_Given records:_
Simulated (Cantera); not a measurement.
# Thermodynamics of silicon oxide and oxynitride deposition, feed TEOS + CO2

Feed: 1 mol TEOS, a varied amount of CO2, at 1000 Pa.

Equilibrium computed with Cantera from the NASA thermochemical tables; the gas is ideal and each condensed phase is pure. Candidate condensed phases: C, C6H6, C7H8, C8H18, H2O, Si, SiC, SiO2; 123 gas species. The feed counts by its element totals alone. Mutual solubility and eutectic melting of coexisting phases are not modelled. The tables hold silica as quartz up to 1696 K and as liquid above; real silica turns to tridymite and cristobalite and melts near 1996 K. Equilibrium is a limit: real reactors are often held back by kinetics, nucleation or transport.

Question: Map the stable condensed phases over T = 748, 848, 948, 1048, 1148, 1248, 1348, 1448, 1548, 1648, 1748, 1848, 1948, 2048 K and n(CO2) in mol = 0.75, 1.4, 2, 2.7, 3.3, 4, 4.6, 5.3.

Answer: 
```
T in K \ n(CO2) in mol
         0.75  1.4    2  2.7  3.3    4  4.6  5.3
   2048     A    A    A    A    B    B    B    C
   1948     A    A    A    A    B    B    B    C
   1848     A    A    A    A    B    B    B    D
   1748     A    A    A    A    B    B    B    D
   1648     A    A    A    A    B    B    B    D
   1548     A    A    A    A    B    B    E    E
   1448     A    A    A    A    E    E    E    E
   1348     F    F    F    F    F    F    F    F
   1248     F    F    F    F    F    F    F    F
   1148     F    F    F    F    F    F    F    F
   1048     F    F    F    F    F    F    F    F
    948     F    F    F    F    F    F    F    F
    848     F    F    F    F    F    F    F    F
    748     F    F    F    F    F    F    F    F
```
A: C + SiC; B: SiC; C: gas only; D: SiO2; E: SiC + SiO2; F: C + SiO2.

_Required action:_
Please output exactly the lines between the one holding "Feed: 1 mol" and the one holding "Equilibrium computed with" in the records above, inclusive, and nothing more.

_Task answer:_
Feed: 1 mol TEOS, a varied amount of CO2, at 1000 Pa.

Equilibrium computed with Cantera from the NASA thermochemical tables; the gas is ideal and each condensed phase is pure. Candidate condensed phases: C, C6H6, C7H8, C8H18, H2O, Si, SiC, SiO2; 123 gas species. The feed counts by its element totals alone. Mutual solubility and eutectic melting of coexisting phases are not modelled. The tables hold silica as quartz up to 1696 K and as liquid above; real silica turns to tridymite and cristobalite and melts near 1996 K. Equilibrium is a limit: real reactors are often held back by kinetics, nucleation or transport.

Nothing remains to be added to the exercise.